□ □ □ □ □ □ □
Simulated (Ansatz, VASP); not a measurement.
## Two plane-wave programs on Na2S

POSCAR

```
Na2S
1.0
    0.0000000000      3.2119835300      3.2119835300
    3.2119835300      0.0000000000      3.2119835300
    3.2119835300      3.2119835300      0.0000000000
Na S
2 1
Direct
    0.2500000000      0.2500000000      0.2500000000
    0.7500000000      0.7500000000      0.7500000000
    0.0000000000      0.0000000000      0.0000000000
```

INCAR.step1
□ □ □ □ □ □ □

## [WORK TASK]
What is needed is an exact repetition of all the entries above.

## [REPLY]
Simulated (Ansatz, VASP); not a measurement.
## Two plane-wave programs on Na2S

POSCAR

```
Na2S
1.0
    0.0000000000      3.2119835300      3.2119835300
    3.2119835300      0.0000000000      3.2119835300
    3.2119835300      3.2119835300      0.0000000000
Na S
2 1
Direct
    0.2500000000      0.2500000000      0.2500000000
    0.7500000000      0.7500000000      0.7500000000
    0.0000000000      0.0000000000      0.0000000000
```

INCAR.step1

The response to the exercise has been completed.